◆ **DATA EXTRACT**:
****************

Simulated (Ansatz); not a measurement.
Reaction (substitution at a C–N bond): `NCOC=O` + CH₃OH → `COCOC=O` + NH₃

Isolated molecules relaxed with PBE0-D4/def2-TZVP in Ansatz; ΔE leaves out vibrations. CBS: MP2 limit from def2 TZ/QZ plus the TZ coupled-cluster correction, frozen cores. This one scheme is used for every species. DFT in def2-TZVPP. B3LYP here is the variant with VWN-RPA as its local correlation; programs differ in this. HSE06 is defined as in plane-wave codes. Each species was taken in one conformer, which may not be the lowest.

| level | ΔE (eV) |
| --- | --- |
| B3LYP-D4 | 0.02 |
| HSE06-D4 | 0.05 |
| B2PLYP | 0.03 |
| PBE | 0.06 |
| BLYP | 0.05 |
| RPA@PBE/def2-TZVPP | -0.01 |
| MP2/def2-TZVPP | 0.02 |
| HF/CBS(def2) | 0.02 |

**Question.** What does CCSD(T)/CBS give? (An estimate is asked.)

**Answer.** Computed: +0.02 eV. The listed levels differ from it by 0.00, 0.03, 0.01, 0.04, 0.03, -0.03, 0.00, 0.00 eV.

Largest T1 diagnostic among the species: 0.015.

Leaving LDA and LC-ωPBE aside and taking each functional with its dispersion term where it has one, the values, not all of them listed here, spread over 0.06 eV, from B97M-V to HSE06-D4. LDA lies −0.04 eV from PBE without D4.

****************

◆ **WORK REQUEST**: Whatever the number of entries above, each one is to be copied exactly.

◆ **PROBLEM SOLUTION**:
Simulated (Ansatz); not a measurement.
Reaction (substitution at a C–N bond): `NCOC=O` + CH₃OH → `COCOC=O` + NH₃

Isolated molecules relaxed with PBE0-D4/def2-TZVP in Ansatz; ΔE leaves out vibrations. CBS: MP2 limit from def2 TZ/QZ plus the TZ coupled-cluster correction, frozen cores. This one scheme is used for every species. DFT in def2-TZVPP. B3LYP here is the variant with VWN-RPA as its local correlation; programs differ in this. HSE06 is defined as in plane-wave codes. Each species was taken in one conformer, which may not be the lowest.

| level | ΔE (eV) |
| --- | --- |
| B3LYP-D4 | 0.02 |
| HSE06-D4 | 0.05 |
| B2PLYP | 0.03 |
| PBE | 0.06 |
| BLYP | 0.05 |
| RPA@PBE/def2-TZVPP | -0.01 |
| MP2/def2-TZVPP | 0.02 |
| HF/CBS(def2) | 0.02 |

**Question.** What does CCSD(T)/CBS give? (An estimate is asked.)

**Answer.** Computed: +0.02 eV. The listed levels differ from it by 0.00, 0.03, 0.01, 0.04, 0.03, -0.03, 0.00, 0.00 eV.

Largest T1 diagnostic among the species: 0.015.

Leaving LDA and LC-ωPBE aside and taking each functional with its dispersion term where it has one, the values, not all of them listed here, spread over 0.06 eV, from B97M-V to HSE06-D4. LDA lies −0.04 eV from PBE without D4.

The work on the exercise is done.